Restate word for word the lines that begin the listing and end with the line holding "LiRe3, 4 atoms".

[[ Given records, beginning ]]

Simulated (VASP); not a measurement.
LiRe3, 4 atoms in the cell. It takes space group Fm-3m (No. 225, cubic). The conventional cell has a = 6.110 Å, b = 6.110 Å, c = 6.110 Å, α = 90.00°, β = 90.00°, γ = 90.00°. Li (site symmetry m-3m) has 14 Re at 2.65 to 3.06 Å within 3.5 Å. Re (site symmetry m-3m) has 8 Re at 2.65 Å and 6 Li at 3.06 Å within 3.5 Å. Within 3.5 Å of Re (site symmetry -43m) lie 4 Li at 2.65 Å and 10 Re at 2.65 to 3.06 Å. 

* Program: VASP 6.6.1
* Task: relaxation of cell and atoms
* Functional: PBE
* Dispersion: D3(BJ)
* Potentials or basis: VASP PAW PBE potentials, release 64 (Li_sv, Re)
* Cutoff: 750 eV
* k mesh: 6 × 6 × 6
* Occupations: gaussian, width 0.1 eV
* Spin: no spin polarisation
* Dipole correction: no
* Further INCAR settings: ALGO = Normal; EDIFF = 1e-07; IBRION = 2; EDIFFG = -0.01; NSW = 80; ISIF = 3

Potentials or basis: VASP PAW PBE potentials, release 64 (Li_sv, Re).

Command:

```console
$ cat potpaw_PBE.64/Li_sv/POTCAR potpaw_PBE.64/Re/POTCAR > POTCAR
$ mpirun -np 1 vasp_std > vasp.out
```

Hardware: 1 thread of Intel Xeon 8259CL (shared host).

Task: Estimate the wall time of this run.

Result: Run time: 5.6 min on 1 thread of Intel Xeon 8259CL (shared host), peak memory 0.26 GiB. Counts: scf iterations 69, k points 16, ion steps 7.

[[ Given records, end ]]

▶ **Exercise answer**:
Simulated (VASP); not a measurement.
LiRe3, 4 atoms in the cell. It takes space group Fm-3m (No. 225, cubic). The conventional cell has a = 6.110 Å, b = 6.110 Å, c = 6.110 Å, α = 90.00°, β = 90.00°, γ = 90.00°. Li (site symmetry m-3m) has 14 Re at 2.65 to 3.06 Å within 3.5 Å. Re (site symmetry m-3m) has 8 Re at 2.65 Å and 6 Li at 3.06 Å within 3.5 Å. Within 3.5 Å of Re (site symmetry -43m) lie 4 Li at 2.65 Å and 10 Re at 2.65 to 3.06 Å. 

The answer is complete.